START Record excerpts

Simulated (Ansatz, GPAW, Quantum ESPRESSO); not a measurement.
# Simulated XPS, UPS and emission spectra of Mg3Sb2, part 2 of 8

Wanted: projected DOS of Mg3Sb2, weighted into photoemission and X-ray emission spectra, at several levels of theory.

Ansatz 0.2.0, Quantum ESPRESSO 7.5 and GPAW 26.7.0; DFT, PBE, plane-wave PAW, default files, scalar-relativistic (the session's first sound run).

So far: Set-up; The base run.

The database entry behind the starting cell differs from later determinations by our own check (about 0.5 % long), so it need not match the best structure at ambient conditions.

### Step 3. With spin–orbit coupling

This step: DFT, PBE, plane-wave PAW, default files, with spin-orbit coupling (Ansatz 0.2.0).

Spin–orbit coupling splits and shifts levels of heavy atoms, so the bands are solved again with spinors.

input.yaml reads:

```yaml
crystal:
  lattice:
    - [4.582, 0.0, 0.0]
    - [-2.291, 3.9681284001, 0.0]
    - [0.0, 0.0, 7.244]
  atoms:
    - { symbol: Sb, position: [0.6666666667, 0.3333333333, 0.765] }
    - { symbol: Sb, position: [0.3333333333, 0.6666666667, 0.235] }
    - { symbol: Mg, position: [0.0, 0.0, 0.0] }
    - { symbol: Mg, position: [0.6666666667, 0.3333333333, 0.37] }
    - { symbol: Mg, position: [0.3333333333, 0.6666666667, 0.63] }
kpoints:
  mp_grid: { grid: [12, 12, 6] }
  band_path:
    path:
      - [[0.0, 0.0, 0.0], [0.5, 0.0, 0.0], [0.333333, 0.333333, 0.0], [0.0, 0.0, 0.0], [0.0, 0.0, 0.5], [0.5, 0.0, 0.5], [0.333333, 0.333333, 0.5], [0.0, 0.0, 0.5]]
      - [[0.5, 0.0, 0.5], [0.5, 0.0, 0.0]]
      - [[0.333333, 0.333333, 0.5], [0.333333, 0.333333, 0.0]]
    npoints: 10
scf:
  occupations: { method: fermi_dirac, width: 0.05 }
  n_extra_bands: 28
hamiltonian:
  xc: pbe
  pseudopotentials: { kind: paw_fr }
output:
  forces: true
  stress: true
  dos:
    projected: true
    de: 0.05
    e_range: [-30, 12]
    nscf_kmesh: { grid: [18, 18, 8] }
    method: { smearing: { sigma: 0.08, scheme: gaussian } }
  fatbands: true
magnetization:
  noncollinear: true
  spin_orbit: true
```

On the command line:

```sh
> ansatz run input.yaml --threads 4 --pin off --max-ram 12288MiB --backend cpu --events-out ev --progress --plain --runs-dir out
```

END Record excerpts

_Work order_
The first line of the entries above and every line after it, up to and including the line with "So far: Set-up; The base run.", should be set down exactly.

_Response area_
Simulated (Ansatz, GPAW, Quantum ESPRESSO); not a measurement.
# Simulated XPS, UPS and emission spectra of Mg3Sb2, part 2 of 8

Wanted: projected DOS of Mg3Sb2, weighted into photoemission and X-ray emission spectra, at several levels of theory.

Ansatz 0.2.0, Quantum ESPRESSO 7.5 and GPAW 26.7.0; DFT, PBE, plane-wave PAW, default files, scalar-relativistic (the session's first sound run).

So far: Set-up; The base run.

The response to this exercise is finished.